# Work task
Lines after the one containing "What the program" are to be omitted; print exactly each line from the start of the records up to and including it.

(Material provided)

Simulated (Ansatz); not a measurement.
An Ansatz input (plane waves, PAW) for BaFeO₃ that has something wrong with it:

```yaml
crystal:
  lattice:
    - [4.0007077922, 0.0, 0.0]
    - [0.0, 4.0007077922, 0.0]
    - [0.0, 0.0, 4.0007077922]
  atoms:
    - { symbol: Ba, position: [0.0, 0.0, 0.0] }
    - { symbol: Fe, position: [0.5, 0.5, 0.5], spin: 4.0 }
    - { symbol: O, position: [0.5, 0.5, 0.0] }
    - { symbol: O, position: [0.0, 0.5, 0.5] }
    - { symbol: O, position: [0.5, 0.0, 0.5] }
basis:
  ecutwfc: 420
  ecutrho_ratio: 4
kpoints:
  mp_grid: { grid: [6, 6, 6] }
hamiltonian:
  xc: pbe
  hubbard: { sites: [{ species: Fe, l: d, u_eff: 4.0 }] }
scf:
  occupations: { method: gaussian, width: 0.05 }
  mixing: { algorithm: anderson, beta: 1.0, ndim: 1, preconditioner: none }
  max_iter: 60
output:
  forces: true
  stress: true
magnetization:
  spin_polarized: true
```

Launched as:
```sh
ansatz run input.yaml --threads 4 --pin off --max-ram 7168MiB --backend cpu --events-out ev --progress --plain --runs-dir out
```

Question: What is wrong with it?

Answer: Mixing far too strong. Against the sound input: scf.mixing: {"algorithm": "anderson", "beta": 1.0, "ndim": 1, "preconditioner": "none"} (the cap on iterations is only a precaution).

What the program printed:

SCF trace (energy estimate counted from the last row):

(End Material provided)

# Task solution
Simulated (Ansatz); not a measurement.
An Ansatz input (plane waves, PAW) for BaFeO₃ that has something wrong with it:

```yaml
crystal:
  lattice:
    - [4.0007077922, 0.0, 0.0]
    - [0.0, 4.0007077922, 0.0]
    - [0.0, 0.0, 4.0007077922]
  atoms:
    - { symbol: Ba, position: [0.0, 0.0, 0.0] }
    - { symbol: Fe, position: [0.5, 0.5, 0.5], spin: 4.0 }
    - { symbol: O, position: [0.5, 0.5, 0.0] }
    - { symbol: O, position: [0.0, 0.5, 0.5] }
    - { symbol: O, position: [0.5, 0.0, 0.5] }
basis:
  ecutwfc: 420
  ecutrho_ratio: 4
kpoints:
  mp_grid: { grid: [6, 6, 6] }
hamiltonian:
  xc: pbe
  hubbard: { sites: [{ species: Fe, l: d, u_eff: 4.0 }] }
scf:
  occupations: { method: gaussian, width: 0.05 }
  mixing: { algorithm: anderson, beta: 1.0, ndim: 1, preconditioner: none }
  max_iter: 60
output:
  forces: true
  stress: true
magnetization:
  spin_polarized: true
```

Launched as:
```sh
ansatz run input.yaml --threads 4 --pin off --max-ram 7168MiB --backend cpu --events-out ev --progress --plain --runs-dir out
```

Question: What is wrong with it?

Answer: Mixing far too strong. Against the sound input: scf.mixing: {"algorithm": "anderson", "beta": 1.0, "ndim": 1, "preconditioner": "none"} (the cap on iterations is only a precaution).

What the program printed:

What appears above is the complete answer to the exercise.